__Assigned task__. Copy the lines below verbatim. Begin with the first and end with the line containing "- Cutoff: 400 eV".

__Extracted records__.
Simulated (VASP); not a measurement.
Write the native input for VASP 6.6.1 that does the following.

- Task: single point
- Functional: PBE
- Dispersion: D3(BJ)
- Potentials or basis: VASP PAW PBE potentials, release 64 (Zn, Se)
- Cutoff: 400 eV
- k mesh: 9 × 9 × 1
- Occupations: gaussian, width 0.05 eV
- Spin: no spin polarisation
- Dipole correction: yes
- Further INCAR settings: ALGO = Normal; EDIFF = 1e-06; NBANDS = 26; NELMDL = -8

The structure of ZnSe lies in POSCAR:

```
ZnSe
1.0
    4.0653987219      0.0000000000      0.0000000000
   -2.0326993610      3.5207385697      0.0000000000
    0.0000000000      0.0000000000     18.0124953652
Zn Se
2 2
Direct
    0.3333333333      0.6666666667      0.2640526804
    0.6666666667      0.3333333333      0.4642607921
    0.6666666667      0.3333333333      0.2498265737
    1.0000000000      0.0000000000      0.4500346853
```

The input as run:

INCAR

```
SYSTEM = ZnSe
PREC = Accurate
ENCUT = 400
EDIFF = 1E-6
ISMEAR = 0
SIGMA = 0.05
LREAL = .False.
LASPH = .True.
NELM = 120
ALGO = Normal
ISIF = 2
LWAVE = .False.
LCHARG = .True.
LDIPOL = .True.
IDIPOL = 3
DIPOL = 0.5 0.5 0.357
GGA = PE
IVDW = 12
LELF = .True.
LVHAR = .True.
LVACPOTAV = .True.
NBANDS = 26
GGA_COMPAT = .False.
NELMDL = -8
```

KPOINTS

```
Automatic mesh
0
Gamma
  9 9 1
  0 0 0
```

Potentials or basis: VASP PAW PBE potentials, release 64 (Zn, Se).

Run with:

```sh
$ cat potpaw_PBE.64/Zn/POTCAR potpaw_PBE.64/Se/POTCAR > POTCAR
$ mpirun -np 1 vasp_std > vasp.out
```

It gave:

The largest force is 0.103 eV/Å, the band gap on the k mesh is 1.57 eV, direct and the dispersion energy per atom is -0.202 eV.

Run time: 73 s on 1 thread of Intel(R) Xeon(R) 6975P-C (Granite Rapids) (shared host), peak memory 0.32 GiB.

__Result__.
Simulated (VASP); not a measurement.
Write the native input for VASP 6.6.1 that does the following.

- Task: single point
- Functional: PBE
- Dispersion: D3(BJ)
- Potentials or basis: VASP PAW PBE potentials, release 64 (Zn, Se)
- Cutoff: 400 eV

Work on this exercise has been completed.